▶ DATASET RECORDS:
______________________________

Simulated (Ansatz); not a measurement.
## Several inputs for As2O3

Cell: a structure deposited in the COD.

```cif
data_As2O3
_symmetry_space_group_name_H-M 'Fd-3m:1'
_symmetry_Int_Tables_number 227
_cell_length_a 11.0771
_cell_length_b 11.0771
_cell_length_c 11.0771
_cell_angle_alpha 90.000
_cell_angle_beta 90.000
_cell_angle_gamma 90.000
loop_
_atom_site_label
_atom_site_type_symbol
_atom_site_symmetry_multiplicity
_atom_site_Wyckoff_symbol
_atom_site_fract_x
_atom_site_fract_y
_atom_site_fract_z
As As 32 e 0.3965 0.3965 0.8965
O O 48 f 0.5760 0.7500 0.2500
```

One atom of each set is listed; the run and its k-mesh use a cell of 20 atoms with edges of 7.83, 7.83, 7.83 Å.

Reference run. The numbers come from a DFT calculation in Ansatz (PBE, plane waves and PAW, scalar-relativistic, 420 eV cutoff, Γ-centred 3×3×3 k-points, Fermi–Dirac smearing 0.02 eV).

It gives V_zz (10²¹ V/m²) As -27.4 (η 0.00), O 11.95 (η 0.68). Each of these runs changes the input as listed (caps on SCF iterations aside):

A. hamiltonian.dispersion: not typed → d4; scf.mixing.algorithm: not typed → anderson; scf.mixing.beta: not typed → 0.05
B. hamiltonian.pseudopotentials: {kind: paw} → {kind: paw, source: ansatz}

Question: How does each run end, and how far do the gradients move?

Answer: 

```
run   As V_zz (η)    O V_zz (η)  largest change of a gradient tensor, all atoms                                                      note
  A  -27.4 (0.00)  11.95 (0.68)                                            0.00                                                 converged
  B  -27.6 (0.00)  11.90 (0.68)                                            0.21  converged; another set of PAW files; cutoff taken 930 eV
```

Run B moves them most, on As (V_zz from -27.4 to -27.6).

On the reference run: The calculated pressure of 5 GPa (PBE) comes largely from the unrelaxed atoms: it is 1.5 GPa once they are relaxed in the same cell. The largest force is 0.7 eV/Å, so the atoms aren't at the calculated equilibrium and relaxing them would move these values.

______________________________

▶ ASSIGNMENT: Everything from the first line of the data through the line holding "Reference run. The" should be output exactly, and no other lines.

▶ WRITTEN SOLUTION:
Simulated (Ansatz); not a measurement.
## Several inputs for As2O3

Cell: a structure deposited in the COD.

```cif
data_As2O3
_symmetry_space_group_name_H-M 'Fd-3m:1'
_symmetry_Int_Tables_number 227
_cell_length_a 11.0771
_cell_length_b 11.0771
_cell_length_c 11.0771
_cell_angle_alpha 90.000
_cell_angle_beta 90.000
_cell_angle_gamma 90.000
loop_
_atom_site_label
_atom_site_type_symbol
_atom_site_symmetry_multiplicity
_atom_site_Wyckoff_symbol
_atom_site_fract_x
_atom_site_fract_y
_atom_site_fract_z
As As 32 e 0.3965 0.3965 0.8965
O O 48 f 0.5760 0.7500 0.2500
```

One atom of each set is listed; the run and its k-mesh use a cell of 20 atoms with edges of 7.83, 7.83, 7.83 Å.

Reference run. The numbers come from a DFT calculation in Ansatz (PBE, plane waves and PAW, scalar-relativistic, 420 eV cutoff, Γ-centred 3×3×3 k-points, Fermi–Dirac smearing 0.02 eV).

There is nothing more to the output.